■ **Data**:
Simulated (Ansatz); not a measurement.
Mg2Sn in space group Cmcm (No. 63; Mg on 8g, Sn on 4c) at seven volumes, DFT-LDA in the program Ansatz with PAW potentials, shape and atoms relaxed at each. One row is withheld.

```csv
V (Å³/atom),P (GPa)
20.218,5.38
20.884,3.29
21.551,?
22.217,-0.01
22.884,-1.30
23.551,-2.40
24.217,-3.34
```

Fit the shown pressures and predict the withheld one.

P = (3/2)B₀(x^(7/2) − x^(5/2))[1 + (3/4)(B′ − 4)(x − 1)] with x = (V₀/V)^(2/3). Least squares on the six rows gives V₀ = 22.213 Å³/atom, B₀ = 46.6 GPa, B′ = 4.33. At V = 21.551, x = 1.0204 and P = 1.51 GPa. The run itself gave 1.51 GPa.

■ **Action item**: Please give an exact copy of every entry.

■ **Result**:
Simulated (Ansatz); not a measurement.
Mg2Sn in space group Cmcm (No. 63; Mg on 8g, Sn on 4c) at seven volumes, DFT-LDA in the program Ansatz with PAW potentials, shape and atoms relaxed at each. One row is withheld.

```csv
V (Å³/atom),P (GPa)
20.218,5.38
20.884,3.29
21.551,?
22.217,-0.01
22.884,-1.30
23.551,-2.40
24.217,-3.34
```

Fit the shown pressures and predict the withheld one.

P = (3/2)B₀(x^(7/2) − x^(5/2))[1 + (3/4)(B′ − 4)(x − 1)] with x = (V₀/V)^(2/3). Least squares on the six rows gives V₀ = 22.213 Å³/atom, B₀ = 46.6 GPa, B′ = 4.33. At V = 21.551, x = 1.0204 and P = 1.51 GPa. The run itself gave 1.51 GPa.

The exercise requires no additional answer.